========================
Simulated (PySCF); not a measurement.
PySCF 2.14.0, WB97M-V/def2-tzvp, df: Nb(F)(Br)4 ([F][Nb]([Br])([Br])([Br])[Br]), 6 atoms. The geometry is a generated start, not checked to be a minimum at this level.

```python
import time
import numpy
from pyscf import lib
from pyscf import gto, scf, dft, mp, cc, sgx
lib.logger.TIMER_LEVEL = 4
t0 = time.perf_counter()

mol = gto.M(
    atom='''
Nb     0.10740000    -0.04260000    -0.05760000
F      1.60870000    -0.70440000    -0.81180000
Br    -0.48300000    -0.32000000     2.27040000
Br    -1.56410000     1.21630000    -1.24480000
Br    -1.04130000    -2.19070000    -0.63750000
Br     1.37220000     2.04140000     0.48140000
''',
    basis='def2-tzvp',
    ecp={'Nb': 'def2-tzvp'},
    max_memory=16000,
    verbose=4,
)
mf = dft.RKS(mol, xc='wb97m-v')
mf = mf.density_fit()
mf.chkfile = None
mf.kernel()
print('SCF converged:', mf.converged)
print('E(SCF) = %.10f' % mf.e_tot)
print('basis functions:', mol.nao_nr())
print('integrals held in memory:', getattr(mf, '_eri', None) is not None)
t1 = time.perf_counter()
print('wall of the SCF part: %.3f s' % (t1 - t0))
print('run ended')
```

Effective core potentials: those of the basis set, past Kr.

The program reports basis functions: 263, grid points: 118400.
========================

= Work instruction =
Make an exact copy of the listing, including every line.

= Your response =
Simulated (PySCF); not a measurement.
PySCF 2.14.0, WB97M-V/def2-tzvp, df: Nb(F)(Br)4 ([F][Nb]([Br])([Br])([Br])[Br]), 6 atoms. The geometry is a generated start, not checked to be a minimum at this level.

```python
import time
import numpy
from pyscf import lib
from pyscf import gto, scf, dft, mp, cc, sgx
lib.logger.TIMER_LEVEL = 4
t0 = time.perf_counter()

mol = gto.M(
    atom='''
Nb     0.10740000    -0.04260000    -0.05760000
F      1.60870000    -0.70440000    -0.81180000
Br    -0.48300000    -0.32000000     2.27040000
Br    -1.56410000     1.21630000    -1.24480000
Br    -1.04130000    -2.19070000    -0.63750000
Br     1.37220000     2.04140000     0.48140000
''',
    basis='def2-tzvp',
    ecp={'Nb': 'def2-tzvp'},
    max_memory=16000,
    verbose=4,
)
mf = dft.RKS(mol, xc='wb97m-v')
mf = mf.density_fit()
mf.chkfile = None
mf.kernel()
print('SCF converged:', mf.converged)
print('E(SCF) = %.10f' % mf.e_tot)
print('basis functions:', mol.nao_nr())
print('integrals held in memory:', getattr(mf, '_eri', None) is not None)
t1 = time.perf_counter()
print('wall of the SCF part: %.3f s' % (t1 - t0))
print('run ended')
```

Effective core potentials: those of the basis set, past Kr.

The program reports basis functions: 263, grid points: 118400.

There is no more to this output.